§ **Work task**
Each line from the first down to the one containing "# Work function" should be returned exactly as it appears below.

§ **Data excerpts**
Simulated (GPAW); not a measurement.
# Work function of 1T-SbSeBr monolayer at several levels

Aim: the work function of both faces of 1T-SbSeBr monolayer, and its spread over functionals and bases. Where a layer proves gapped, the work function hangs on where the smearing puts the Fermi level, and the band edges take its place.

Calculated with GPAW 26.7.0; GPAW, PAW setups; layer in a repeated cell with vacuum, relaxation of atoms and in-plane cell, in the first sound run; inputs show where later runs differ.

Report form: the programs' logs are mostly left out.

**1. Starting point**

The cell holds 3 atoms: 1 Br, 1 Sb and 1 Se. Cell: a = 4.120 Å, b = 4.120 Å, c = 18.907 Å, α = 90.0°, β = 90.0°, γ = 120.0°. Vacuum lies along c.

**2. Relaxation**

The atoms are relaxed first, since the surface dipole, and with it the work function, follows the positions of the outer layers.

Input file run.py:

§ **Task response**
Simulated (GPAW); not a measurement.
# Work function of 1T-SbSeBr monolayer at several levels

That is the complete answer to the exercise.